▶ [Assignment]
Return the data given below exactly as it appears.

......

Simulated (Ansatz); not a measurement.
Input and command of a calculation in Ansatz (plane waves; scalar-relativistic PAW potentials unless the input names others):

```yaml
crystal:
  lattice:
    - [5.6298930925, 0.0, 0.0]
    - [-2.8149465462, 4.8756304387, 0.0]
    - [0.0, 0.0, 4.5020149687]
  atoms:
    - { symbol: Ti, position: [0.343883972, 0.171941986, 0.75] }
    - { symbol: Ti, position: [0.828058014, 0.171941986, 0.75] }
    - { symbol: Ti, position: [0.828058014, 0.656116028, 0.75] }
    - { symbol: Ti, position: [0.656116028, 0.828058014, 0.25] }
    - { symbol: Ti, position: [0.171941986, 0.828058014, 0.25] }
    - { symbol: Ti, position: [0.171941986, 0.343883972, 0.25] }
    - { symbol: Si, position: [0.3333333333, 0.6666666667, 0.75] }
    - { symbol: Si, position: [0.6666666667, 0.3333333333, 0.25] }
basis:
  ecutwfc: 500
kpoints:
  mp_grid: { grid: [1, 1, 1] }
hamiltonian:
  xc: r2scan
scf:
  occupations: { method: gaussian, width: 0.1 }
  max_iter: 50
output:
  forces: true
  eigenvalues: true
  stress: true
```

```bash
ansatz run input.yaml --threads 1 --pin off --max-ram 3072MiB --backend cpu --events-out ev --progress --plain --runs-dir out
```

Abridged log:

......

▶ [Exercise response]
Simulated (Ansatz); not a measurement.
Input and command of a calculation in Ansatz (plane waves; scalar-relativistic PAW potentials unless the input names others):

```yaml
crystal:
  lattice:
    - [5.6298930925, 0.0, 0.0]
    - [-2.8149465462, 4.8756304387, 0.0]
    - [0.0, 0.0, 4.5020149687]
  atoms:
    - { symbol: Ti, position: [0.343883972, 0.171941986, 0.75] }
    - { symbol: Ti, position: [0.828058014, 0.171941986, 0.75] }
    - { symbol: Ti, position: [0.828058014, 0.656116028, 0.75] }
    - { symbol: Ti, position: [0.656116028, 0.828058014, 0.25] }
    - { symbol: Ti, position: [0.171941986, 0.828058014, 0.25] }
    - { symbol: Ti, position: [0.171941986, 0.343883972, 0.25] }
    - { symbol: Si, position: [0.3333333333, 0.6666666667, 0.75] }
    - { symbol: Si, position: [0.6666666667, 0.3333333333, 0.25] }
basis:
  ecutwfc: 500
kpoints:
  mp_grid: { grid: [1, 1, 1] }
hamiltonian:
  xc: r2scan
scf:
  occupations: { method: gaussian, width: 0.1 }
  max_iter: 50
output:
  forces: true
  eigenvalues: true
  stress: true
```

```bash
ansatz run input.yaml --threads 1 --pin off --max-ram 3072MiB --backend cpu --events-out ev --progress --plain --runs-dir out
```

Abridged log:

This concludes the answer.